Work item |
In the records below, the line with "One change: A, GaBH₄O" opens the range and the line with "Q: Do the functionals agree on the effect?" closes it; print that range exactly and nothing else.

___ Input data

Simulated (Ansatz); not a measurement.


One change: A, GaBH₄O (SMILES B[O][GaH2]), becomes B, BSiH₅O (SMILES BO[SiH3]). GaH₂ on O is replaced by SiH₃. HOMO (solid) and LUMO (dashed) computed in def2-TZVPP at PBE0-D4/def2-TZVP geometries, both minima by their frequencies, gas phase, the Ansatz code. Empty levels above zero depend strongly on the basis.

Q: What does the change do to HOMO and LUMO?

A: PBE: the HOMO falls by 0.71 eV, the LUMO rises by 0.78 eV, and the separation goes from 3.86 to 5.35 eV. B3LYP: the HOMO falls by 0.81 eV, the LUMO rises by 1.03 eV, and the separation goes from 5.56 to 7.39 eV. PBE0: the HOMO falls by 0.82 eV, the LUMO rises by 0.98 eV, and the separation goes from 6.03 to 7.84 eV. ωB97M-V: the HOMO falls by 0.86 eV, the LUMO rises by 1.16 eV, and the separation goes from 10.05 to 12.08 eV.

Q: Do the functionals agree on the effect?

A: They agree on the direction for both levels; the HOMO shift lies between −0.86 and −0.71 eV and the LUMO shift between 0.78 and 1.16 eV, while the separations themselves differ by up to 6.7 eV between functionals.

______

Written reply |
One change: A, GaBH₄O (SMILES B[O][GaH2]), becomes B, BSiH₅O (SMILES BO[SiH3]). GaH₂ on O is replaced by SiH₃. HOMO (solid) and LUMO (dashed) computed in def2-TZVPP at PBE0-D4/def2-TZVP geometries, both minima by their frequencies, gas phase, the Ansatz code. Empty levels above zero depend strongly on the basis.

Q: What does the change do to HOMO and LUMO?

A: PBE: the HOMO falls by 0.71 eV, the LUMO rises by 0.78 eV, and the separation goes from 3.86 to 5.35 eV. B3LYP: the HOMO falls by 0.81 eV, the LUMO rises by 1.03 eV, and the separation goes from 5.56 to 7.39 eV. PBE0: the HOMO falls by 0.82 eV, the LUMO rises by 0.98 eV, and the separation goes from 6.03 to 7.84 eV. ωB97M-V: the HOMO falls by 0.86 eV, the LUMO rises by 1.16 eV, and the separation goes from 10.05 to 12.08 eV.

Q: Do the functionals agree on the effect?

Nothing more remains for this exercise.